**Required action**
Copy out the entries below exactly as they stand, but only from the line containing "Levels at points" through the line containing "It took 16 s".

───── Extracted information ─────

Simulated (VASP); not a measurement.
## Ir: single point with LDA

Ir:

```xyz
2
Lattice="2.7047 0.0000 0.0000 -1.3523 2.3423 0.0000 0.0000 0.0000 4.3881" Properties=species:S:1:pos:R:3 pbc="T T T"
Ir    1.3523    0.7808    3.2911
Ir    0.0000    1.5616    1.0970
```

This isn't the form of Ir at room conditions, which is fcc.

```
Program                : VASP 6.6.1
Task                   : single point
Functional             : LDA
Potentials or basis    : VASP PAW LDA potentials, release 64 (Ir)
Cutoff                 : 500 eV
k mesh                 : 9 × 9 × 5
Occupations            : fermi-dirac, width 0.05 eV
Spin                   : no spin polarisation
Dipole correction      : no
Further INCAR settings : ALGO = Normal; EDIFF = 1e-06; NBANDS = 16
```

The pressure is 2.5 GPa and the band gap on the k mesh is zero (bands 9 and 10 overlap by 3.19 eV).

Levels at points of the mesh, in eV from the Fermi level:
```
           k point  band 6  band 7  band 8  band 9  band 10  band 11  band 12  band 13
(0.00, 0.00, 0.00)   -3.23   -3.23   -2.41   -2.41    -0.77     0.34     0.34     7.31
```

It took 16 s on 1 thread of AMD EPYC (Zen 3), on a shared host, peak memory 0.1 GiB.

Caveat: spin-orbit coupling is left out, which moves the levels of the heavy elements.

─────

**Worked solution**
Levels at points of the mesh, in eV from the Fermi level:
```
           k point  band 6  band 7  band 8  band 9  band 10  band 11  band 12  band 13
(0.00, 0.00, 0.00)   -3.23   -3.23   -2.41   -2.41    -0.77     0.34     0.34     7.31
```

It took 16 s on 1 thread of AMD EPYC (Zen 3), on a shared host, peak memory 0.1 GiB.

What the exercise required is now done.